Required action: The line that contains "no spin polarisation" marks the end: retype the data below exactly from its first line through that line.

Given information:
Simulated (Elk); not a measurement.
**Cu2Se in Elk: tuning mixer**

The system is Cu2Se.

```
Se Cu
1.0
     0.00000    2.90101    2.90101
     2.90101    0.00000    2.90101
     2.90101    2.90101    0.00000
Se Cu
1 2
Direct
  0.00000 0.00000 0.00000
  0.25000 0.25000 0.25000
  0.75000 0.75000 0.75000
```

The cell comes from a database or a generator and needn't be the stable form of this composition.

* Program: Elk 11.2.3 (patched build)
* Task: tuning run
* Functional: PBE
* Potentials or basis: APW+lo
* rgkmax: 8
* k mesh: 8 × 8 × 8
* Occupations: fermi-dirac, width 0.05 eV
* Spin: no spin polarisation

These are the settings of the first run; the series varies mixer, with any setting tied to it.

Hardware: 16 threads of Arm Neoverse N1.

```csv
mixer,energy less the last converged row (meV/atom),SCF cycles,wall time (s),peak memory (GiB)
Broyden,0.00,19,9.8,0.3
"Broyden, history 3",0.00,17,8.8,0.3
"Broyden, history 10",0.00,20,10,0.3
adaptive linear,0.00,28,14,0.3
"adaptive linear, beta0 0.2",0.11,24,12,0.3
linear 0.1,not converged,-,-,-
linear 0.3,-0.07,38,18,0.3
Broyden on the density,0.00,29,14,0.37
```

Exercise solution:
Simulated (Elk); not a measurement.
**Cu2Se in Elk: tuning mixer**

The system is Cu2Se.

```
Se Cu
1.0
     0.00000    2.90101    2.90101
     2.90101    0.00000    2.90101
     2.90101    2.90101    0.00000
Se Cu
1 2
Direct
  0.00000 0.00000 0.00000
  0.25000 0.25000 0.25000
  0.75000 0.75000 0.75000
```

The cell comes from a database or a generator and needn't be the stable form of this composition.

* Program: Elk 11.2.3 (patched build)
* Task: tuning run
* Functional: PBE
* Potentials or basis: APW+lo
* rgkmax: 8
* k mesh: 8 × 8 × 8
* Occupations: fermi-dirac, width 0.05 eV
* Spin: no spin polarisation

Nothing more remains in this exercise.